*Recorded information*.
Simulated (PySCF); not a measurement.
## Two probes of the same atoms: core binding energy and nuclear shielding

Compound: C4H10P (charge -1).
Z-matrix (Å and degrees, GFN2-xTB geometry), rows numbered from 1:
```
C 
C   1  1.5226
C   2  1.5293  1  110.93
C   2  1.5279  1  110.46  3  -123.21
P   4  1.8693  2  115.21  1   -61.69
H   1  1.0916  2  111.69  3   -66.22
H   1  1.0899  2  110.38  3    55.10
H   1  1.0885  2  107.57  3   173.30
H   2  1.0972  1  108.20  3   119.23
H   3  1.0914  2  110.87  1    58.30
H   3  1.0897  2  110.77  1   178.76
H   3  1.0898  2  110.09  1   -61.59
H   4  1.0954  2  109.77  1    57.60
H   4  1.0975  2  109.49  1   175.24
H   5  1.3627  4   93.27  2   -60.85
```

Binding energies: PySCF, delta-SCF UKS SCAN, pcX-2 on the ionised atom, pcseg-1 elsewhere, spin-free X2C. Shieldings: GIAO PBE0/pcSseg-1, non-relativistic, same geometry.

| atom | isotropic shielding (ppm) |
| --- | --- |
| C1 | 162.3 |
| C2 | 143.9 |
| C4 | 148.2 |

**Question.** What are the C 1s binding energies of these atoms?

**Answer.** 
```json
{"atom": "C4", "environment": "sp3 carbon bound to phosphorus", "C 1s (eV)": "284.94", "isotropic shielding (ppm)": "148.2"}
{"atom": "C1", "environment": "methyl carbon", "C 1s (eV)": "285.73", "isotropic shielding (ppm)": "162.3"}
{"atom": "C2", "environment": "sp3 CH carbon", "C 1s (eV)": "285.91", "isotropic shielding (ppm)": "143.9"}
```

*Task item*. In your reply, restate exactly the lines from the start of the records above through the line holding "C4 | 148.2 |", including both, and nothing else.

*Exercise response*.
Simulated (PySCF); not a measurement.
## Two probes of the same atoms: core binding energy and nuclear shielding

Compound: C4H10P (charge -1).
Z-matrix (Å and degrees, GFN2-xTB geometry), rows numbered from 1:
```
C 
C   1  1.5226
C   2  1.5293  1  110.93
C   2  1.5279  1  110.46  3  -123.21
P   4  1.8693  2  115.21  1   -61.69
H   1  1.0916  2  111.69  3   -66.22
H   1  1.0899  2  110.38  3    55.10
H   1  1.0885  2  107.57  3   173.30
H   2  1.0972  1  108.20  3   119.23
H   3  1.0914  2  110.87  1    58.30
H   3  1.0897  2  110.77  1   178.76
H   3  1.0898  2  110.09  1   -61.59
H   4  1.0954  2  109.77  1    57.60
H   4  1.0975  2  109.49  1   175.24
H   5  1.3627  4   93.27  2   -60.85
```

Binding energies: PySCF, delta-SCF UKS SCAN, pcX-2 on the ionised atom, pcseg-1 elsewhere, spin-free X2C. Shieldings: GIAO PBE0/pcSseg-1, non-relativistic, same geometry.

| atom | isotropic shielding (ppm) |
| --- | --- |
| C1 | 162.3 |
| C2 | 143.9 |
| C4 | 148.2 |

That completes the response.